Using the records below, repeat exactly the lines from the one holding "What final total energy does it print?" through the one holding "-477.39159 Eh (M06-L/def2-TZVPD).", both ends included, and no others.

■ GIVEN DATA ■
╭──
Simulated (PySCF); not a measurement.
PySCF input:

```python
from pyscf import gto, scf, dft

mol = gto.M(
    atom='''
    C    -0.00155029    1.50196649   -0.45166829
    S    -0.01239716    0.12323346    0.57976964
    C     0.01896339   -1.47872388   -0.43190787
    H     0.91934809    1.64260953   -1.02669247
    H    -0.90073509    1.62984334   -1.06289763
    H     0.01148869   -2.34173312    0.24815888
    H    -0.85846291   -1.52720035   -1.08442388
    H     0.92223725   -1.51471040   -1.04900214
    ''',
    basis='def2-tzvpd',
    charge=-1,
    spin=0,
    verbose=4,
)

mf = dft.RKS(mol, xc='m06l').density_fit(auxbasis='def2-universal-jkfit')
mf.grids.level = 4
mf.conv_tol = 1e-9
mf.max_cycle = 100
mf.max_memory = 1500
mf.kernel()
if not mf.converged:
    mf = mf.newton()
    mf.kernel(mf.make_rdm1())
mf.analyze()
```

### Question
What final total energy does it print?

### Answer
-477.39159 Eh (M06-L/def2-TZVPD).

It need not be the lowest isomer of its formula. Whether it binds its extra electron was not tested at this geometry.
╰──

■ ANSWER AREA ■
What final total energy does it print?

### Answer
-477.39159 Eh (M06-L/def2-TZVPD).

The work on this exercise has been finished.